▶ **Work request**
The required output consists solely of the lines from the top of the listing through the line containing "No spin polarisation.", transcribed exactly.

▶ **Supplied records**
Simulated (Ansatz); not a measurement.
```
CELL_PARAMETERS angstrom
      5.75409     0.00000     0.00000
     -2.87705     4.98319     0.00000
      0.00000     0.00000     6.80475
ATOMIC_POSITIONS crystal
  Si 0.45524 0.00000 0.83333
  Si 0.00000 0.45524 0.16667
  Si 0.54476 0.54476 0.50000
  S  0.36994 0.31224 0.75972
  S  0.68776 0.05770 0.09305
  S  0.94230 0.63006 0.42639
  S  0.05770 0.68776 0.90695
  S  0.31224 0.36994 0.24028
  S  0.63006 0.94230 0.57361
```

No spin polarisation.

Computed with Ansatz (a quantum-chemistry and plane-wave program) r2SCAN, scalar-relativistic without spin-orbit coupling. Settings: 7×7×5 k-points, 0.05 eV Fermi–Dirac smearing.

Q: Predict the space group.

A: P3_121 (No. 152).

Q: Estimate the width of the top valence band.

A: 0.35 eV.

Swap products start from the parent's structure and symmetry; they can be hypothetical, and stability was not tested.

▶ **Answer section**
Simulated (Ansatz); not a measurement.
```
CELL_PARAMETERS angstrom
      5.75409     0.00000     0.00000
     -2.87705     4.98319     0.00000
      0.00000     0.00000     6.80475
ATOMIC_POSITIONS crystal
  Si 0.45524 0.00000 0.83333
  Si 0.00000 0.45524 0.16667
  Si 0.54476 0.54476 0.50000
  S  0.36994 0.31224 0.75972
  S  0.68776 0.05770 0.09305
  S  0.94230 0.63006 0.42639
  S  0.05770 0.68776 0.90695
  S  0.31224 0.36994 0.24028
  S  0.63006 0.94230 0.57361
```

No spin polarisation.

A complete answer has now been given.